● TASK ITEM:
Word for word, return the lines from the top of the listing to the line containing "What is the dihedral angle F1–C2–Si4–C3?", both ends included, and no others.

*** Opening of DATA TO EXAMINE ***

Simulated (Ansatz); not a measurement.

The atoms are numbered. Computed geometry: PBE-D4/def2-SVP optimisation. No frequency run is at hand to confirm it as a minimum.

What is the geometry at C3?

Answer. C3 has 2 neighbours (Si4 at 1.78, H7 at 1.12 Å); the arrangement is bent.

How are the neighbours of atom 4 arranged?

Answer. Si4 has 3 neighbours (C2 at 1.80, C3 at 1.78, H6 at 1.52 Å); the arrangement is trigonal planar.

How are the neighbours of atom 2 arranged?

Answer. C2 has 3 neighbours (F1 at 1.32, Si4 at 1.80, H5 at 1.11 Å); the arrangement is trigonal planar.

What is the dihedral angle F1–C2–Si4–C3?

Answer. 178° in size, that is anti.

*** Close of DATA TO EXAMINE ***

● YOUR SOLUTION:
Simulated (Ansatz); not a measurement.

The atoms are numbered. Computed geometry: PBE-D4/def2-SVP optimisation. No frequency run is at hand to confirm it as a minimum.

What is the geometry at C3?

Answer. C3 has 2 neighbours (Si4 at 1.78, H7 at 1.12 Å); the arrangement is bent.

How are the neighbours of atom 4 arranged?

Answer. Si4 has 3 neighbours (C2 at 1.80, C3 at 1.78, H6 at 1.52 Å); the arrangement is trigonal planar.

How are the neighbours of atom 2 arranged?

Answer. C2 has 3 neighbours (F1 at 1.32, Si4 at 1.80, H5 at 1.11 Å); the arrangement is trigonal planar.

What is the dihedral angle F1–C2–Si4–C3?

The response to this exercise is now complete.